DATASET RECORDS
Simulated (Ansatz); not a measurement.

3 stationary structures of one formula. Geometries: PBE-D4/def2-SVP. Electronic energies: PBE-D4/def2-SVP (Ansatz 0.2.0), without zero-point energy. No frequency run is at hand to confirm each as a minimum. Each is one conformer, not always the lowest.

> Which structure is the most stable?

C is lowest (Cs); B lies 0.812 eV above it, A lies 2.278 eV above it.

ASSIGNMENT
Take the line above containing "3 stationary structures", the line containing "the most stable?", and all lines in between, and copy them exactly without anything else.

TASK RESPONSE
3 stationary structures of one formula. Geometries: PBE-D4/def2-SVP. Electronic energies: PBE-D4/def2-SVP (Ansatz 0.2.0), without zero-point energy. No frequency run is at hand to confirm each as a minimum. Each is one conformer, not always the lowest.

> Which structure is the most stable?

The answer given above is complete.